> **WORK ITEM**
Would you please output, word for word, the span of the listing below that opens on the line containing "Method: PBE, no" and closes on the line containing "Answer: 0.16 eV"? Include both ends and nothing more.

Start of SOURCE MATERIAL

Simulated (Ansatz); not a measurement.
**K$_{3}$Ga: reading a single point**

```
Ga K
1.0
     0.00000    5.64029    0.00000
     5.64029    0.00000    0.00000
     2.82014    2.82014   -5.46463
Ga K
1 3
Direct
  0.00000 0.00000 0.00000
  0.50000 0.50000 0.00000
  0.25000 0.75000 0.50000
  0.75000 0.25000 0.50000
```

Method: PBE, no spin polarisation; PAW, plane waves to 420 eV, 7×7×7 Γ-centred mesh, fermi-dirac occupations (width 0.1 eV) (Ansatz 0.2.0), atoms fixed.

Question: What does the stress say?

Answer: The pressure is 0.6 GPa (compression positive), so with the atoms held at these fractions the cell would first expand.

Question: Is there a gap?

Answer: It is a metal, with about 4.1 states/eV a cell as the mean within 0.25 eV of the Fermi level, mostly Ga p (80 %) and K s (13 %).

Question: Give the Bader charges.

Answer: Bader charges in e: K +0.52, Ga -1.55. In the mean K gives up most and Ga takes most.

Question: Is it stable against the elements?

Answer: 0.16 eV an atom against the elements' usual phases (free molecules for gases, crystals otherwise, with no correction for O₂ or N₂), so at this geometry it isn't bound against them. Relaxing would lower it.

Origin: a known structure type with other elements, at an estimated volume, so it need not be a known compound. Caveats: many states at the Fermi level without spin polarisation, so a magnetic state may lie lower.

End of SOURCE MATERIAL

> **ANSWER SPACE**
Method: PBE, no spin polarisation; PAW, plane waves to 420 eV, 7×7×7 Γ-centred mesh, fermi-dirac occupations (width 0.1 eV) (Ansatz 0.2.0), atoms fixed.

Question: What does the stress say?

Answer: The pressure is 0.6 GPa (compression positive), so with the atoms held at these fractions the cell would first expand.

Question: Is there a gap?

Answer: It is a metal, with about 4.1 states/eV a cell as the mean within 0.25 eV of the Fermi level, mostly Ga p (80 %) and K s (13 %).

Question: Give the Bader charges.

Answer: Bader charges in e: K +0.52, Ga -1.55. In the mean K gives up most and Ga takes most.

Question: Is it stable against the elements?

Answer: 0.16 eV an atom against the elements' usual phases (free molecules for gases, crystals otherwise, with no correction for O₂ or N₂), so at this geometry it isn't bound against them. Relaxing would lower it.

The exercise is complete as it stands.